> [Provided material]
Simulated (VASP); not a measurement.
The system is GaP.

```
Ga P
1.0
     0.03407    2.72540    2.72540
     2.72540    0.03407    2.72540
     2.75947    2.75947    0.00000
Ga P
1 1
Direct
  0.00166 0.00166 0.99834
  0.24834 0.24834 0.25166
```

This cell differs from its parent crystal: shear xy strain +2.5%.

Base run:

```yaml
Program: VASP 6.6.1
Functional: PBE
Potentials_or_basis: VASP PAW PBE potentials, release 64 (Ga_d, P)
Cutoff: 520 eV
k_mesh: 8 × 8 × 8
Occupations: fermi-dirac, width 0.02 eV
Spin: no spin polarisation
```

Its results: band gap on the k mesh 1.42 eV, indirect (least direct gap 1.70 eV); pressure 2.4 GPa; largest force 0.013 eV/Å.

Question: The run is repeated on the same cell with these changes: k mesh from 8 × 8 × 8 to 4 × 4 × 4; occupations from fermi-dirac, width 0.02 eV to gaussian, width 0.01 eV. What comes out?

> [Task item] Each entry is to be returned in full, character for character.

> [Exercise response]
Simulated (VASP); not a measurement.
The system is GaP.

```
Ga P
1.0
     0.03407    2.72540    2.72540
     2.72540    0.03407    2.72540
     2.75947    2.75947    0.00000
Ga P
1 1
Direct
  0.00166 0.00166 0.99834
  0.24834 0.24834 0.25166
```

This cell differs from its parent crystal: shear xy strain +2.5%.

Base run:

```yaml
Program: VASP 6.6.1
Functional: PBE
Potentials_or_basis: VASP PAW PBE potentials, release 64 (Ga_d, P)
Cutoff: 520 eV
k_mesh: 8 × 8 × 8
Occupations: fermi-dirac, width 0.02 eV
Spin: no spin polarisation
```

Its results: band gap on the k mesh 1.42 eV, indirect (least direct gap 1.70 eV); pressure 2.4 GPa; largest force 0.013 eV/Å.

Question: The run is repeated on the same cell with these changes: k mesh from 8 × 8 × 8 to 4 × 4 × 4; occupations from fermi-dirac, width 0.02 eV to gaussian, width 0.01 eV. What comes out?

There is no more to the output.